-- Work task --
What is needed is an exact retyping of the records below, from the first line through the line that contains "The upper group".

-- Information --
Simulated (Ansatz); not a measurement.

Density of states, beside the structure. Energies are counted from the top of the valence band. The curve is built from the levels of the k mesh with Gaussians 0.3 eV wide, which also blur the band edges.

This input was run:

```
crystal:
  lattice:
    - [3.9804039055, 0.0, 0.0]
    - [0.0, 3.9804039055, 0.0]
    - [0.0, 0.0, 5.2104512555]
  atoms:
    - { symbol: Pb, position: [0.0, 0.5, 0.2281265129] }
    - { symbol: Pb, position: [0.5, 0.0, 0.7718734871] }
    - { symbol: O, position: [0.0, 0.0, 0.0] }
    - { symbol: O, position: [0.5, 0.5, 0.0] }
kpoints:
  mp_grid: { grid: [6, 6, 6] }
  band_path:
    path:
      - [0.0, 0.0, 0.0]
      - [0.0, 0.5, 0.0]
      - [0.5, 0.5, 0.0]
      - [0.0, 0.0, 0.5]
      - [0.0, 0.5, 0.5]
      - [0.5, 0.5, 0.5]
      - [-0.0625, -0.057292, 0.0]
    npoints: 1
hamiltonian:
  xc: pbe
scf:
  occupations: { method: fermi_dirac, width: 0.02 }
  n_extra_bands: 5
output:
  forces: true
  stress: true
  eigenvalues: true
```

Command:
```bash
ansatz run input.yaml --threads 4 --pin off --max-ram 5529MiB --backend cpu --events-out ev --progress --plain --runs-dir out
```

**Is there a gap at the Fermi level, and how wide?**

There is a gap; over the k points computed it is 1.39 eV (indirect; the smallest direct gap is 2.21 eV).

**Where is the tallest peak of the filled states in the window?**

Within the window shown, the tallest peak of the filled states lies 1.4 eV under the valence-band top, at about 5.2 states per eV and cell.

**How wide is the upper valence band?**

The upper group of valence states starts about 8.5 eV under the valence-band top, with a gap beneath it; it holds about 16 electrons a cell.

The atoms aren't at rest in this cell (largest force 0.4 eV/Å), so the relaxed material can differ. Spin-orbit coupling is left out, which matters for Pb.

-- Exercise result --
Simulated (Ansatz); not a measurement.

Density of states, beside the structure. Energies are counted from the top of the valence band. The curve is built from the levels of the k mesh with Gaussians 0.3 eV wide, which also blur the band edges.

This input was run:

```
crystal:
  lattice:
    - [3.9804039055, 0.0, 0.0]
    - [0.0, 3.9804039055, 0.0]
    - [0.0, 0.0, 5.2104512555]
  atoms:
    - { symbol: Pb, position: [0.0, 0.5, 0.2281265129] }
    - { symbol: Pb, position: [0.5, 0.0, 0.7718734871] }
    - { symbol: O, position: [0.0, 0.0, 0.0] }
    - { symbol: O, position: [0.5, 0.5, 0.0] }
kpoints:
  mp_grid: { grid: [6, 6, 6] }
  band_path:
    path:
      - [0.0, 0.0, 0.0]
      - [0.0, 0.5, 0.0]
      - [0.5, 0.5, 0.0]
      - [0.0, 0.0, 0.5]
      - [0.0, 0.5, 0.5]
      - [0.5, 0.5, 0.5]
      - [-0.0625, -0.057292, 0.0]
    npoints: 1
hamiltonian:
  xc: pbe
scf:
  occupations: { method: fermi_dirac, width: 0.02 }
  n_extra_bands: 5
output:
  forces: true
  stress: true
  eigenvalues: true
```

Command:
```bash
ansatz run input.yaml --threads 4 --pin off --max-ram 5529MiB --backend cpu --events-out ev --progress --plain --runs-dir out
```

**Is there a gap at the Fermi level, and how wide?**

There is a gap; over the k points computed it is 1.39 eV (indirect; the smallest direct gap is 2.21 eV).

**Where is the tallest peak of the filled states in the window?**

Within the window shown, the tallest peak of the filled states lies 1.4 eV under the valence-band top, at about 5.2 states per eV and cell.

**How wide is the upper valence band?**

The upper group of valence states starts about 8.5 eV under the valence-band top, with a gap beneath it; it holds about 16 electrons a cell.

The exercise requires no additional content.